Top of Recorded data

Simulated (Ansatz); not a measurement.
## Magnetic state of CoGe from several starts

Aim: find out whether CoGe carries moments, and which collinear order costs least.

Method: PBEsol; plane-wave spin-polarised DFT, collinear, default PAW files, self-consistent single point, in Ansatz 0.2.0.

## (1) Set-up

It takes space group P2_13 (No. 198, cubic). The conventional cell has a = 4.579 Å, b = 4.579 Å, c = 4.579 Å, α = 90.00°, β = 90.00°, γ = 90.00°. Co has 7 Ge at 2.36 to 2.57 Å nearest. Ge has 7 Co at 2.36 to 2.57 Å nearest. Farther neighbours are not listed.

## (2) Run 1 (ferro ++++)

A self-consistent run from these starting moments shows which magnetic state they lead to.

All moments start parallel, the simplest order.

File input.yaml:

Bottom of Recorded data

Requirement: Working from the material above, retype exactly the lines from the one with "A self-consistent run" through the one with "All moments start", both included, and only those lines.

Answer area:
A self-consistent run from these starting moments shows which magnetic state they lead to.

All moments start parallel, the simplest order.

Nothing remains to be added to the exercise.